### BRIEF
Some of the lines below need repeating. Reproduce exactly those between the lines holding "What do zero-point" and "Zero-point change 2.6", inclusive.

### INFORMATION SHOWN
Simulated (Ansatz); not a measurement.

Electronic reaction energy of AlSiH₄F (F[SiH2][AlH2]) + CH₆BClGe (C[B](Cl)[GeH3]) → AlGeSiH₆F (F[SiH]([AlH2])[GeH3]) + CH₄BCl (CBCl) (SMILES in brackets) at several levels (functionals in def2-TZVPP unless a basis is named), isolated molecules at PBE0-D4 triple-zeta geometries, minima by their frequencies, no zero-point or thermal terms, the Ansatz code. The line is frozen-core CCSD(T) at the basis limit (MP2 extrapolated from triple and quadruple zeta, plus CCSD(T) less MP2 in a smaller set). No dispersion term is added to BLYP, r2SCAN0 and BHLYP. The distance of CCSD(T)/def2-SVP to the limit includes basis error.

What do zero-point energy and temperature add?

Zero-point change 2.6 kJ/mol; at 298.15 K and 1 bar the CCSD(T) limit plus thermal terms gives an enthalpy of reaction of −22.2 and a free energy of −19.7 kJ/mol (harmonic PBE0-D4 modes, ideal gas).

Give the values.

### REPLY
What do zero-point energy and temperature add?

Zero-point change 2.6 kJ/mol; at 298.15 K and 1 bar the CCSD(T) limit plus thermal terms gives an enthalpy of reaction of −22.2 and a free energy of −19.7 kJ/mol (harmonic PBE0-D4 modes, ideal gas).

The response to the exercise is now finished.